Information supplied.

⟨

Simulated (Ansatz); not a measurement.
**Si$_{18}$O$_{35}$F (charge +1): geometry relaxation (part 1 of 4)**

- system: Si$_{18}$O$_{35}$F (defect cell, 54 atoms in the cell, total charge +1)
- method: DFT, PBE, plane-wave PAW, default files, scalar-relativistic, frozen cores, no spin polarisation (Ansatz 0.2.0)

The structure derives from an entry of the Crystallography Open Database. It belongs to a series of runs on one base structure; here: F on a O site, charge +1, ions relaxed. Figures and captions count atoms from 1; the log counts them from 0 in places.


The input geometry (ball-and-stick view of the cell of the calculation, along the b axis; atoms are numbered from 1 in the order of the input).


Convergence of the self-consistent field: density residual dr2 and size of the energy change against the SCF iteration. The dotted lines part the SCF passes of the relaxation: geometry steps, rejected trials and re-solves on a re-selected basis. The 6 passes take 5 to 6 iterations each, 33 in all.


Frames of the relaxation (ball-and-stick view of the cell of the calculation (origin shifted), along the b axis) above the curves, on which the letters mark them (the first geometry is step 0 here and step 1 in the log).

⟩

Required action.
Give again, exactly as written, the lines running from the first line of the data above through the line that contains "- method: DFT, PBE, plane-wave".

Problem solution.
Simulated (Ansatz); not a measurement.
**Si$_{18}$O$_{35}$F (charge +1): geometry relaxation (part 1 of 4)**

- system: Si$_{18}$O$_{35}$F (defect cell, 54 atoms in the cell, total charge +1)
- method: DFT, PBE, plane-wave PAW, default files, scalar-relativistic, frozen cores, no spin polarisation (Ansatz 0.2.0)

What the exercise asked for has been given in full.